☆ ☆ ☆ ☆

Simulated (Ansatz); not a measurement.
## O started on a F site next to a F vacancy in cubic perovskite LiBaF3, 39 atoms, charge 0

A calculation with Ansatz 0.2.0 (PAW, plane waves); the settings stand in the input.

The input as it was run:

☆ ☆ ☆ ☆

Quote the listing above, but only from the line that shows "## O started" through the line that shows "A calculation with".

Exercise solution
## O started on a F site next to a F vacancy in cubic perovskite LiBaF3, 39 atoms, charge 0

A calculation with Ansatz 0.2.0 (PAW, plane waves); the settings stand in the input.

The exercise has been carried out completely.